Record set:
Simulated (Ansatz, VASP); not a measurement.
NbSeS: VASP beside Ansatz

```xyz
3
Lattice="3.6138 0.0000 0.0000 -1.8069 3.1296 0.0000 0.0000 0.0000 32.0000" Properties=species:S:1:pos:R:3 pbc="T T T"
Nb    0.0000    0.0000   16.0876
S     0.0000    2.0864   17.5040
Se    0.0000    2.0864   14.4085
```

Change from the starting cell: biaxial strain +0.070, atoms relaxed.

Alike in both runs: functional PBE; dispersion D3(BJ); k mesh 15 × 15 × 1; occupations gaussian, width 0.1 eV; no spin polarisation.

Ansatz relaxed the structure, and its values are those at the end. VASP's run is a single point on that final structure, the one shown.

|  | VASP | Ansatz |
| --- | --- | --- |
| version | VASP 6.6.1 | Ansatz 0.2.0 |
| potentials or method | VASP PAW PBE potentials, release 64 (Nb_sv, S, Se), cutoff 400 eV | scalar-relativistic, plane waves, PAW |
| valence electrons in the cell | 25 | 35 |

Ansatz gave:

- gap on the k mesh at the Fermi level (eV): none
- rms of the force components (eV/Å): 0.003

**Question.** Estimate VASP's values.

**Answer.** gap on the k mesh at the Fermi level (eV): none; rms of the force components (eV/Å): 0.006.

Required action:
When you reach the line that contains "Alike in both", stop; output it and every line before it from the start of the data, exactly as written.

Task solution:
Simulated (Ansatz, VASP); not a measurement.
NbSeS: VASP beside Ansatz

```xyz
3
Lattice="3.6138 0.0000 0.0000 -1.8069 3.1296 0.0000 0.0000 0.0000 32.0000" Properties=species:S:1:pos:R:3 pbc="T T T"
Nb    0.0000    0.0000   16.0876
S     0.0000    2.0864   17.5040
Se    0.0000    2.0864   14.4085
```

Change from the starting cell: biaxial strain +0.070, atoms relaxed.

Alike in both runs: functional PBE; dispersion D3(BJ); k mesh 15 × 15 × 1; occupations gaussian, width 0.1 eV; no spin polarisation.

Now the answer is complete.